### Work instruction
Return every record verbatim.

--*--

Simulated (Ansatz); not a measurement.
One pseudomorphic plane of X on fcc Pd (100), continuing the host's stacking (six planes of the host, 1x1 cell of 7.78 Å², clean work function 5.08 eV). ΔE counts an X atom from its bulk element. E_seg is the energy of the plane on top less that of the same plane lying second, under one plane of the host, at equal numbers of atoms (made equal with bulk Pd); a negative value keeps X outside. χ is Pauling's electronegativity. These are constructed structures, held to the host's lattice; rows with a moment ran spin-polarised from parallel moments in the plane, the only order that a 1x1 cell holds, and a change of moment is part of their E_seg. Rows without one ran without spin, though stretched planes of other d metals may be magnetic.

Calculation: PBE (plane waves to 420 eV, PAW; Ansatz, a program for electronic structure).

--*--

### Task solution
Simulated (Ansatz); not a measurement.
One pseudomorphic plane of X on fcc Pd (100), continuing the host's stacking (six planes of the host, 1x1 cell of 7.78 Å², clean work function 5.08 eV). ΔE counts an X atom from its bulk element. E_seg is the energy of the plane on top less that of the same plane lying second, under one plane of the host, at equal numbers of atoms (made equal with bulk Pd); a negative value keeps X outside. χ is Pauling's electronegativity. These are constructed structures, held to the host's lattice; rows with a moment ran spin-polarised from parallel moments in the plane, the only order that a 1x1 cell holds, and a change of moment is part of their E_seg. Rows without one ran without spin, though stretched planes of other d metals may be magnetic.

Calculation: PBE (plane waves to 420 eV, PAW; Ansatz, a program for electronic structure).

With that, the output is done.